Recorded information:
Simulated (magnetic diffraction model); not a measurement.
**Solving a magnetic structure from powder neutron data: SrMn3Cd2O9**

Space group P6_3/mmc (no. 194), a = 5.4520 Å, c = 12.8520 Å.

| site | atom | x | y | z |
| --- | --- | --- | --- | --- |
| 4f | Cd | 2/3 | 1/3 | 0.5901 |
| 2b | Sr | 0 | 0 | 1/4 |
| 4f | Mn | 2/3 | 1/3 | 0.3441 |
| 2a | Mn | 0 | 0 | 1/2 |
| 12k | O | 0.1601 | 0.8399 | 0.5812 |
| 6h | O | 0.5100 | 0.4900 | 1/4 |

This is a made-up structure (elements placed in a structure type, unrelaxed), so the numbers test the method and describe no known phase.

Assignment: The output must reproduce the whole listing without a single change.

Task answer:
Simulated (magnetic diffraction model); not a measurement.
**Solving a magnetic structure from powder neutron data: SrMn3Cd2O9**

Space group P6_3/mmc (no. 194), a = 5.4520 Å, c = 12.8520 Å.

| site | atom | x | y | z |
| --- | --- | --- | --- | --- |
| 4f | Cd | 2/3 | 1/3 | 0.5901 |
| 2b | Sr | 0 | 0 | 1/4 |
| 4f | Mn | 2/3 | 1/3 | 0.3441 |
| 2a | Mn | 0 | 0 | 1/2 |
| 12k | O | 0.1601 | 0.8399 | 0.5812 |
| 6h | O | 0.5100 | 0.4900 | 1/4 |

This is a made-up structure (elements placed in a structure type, unrelaxed), so the numbers test the method and describe no known phase.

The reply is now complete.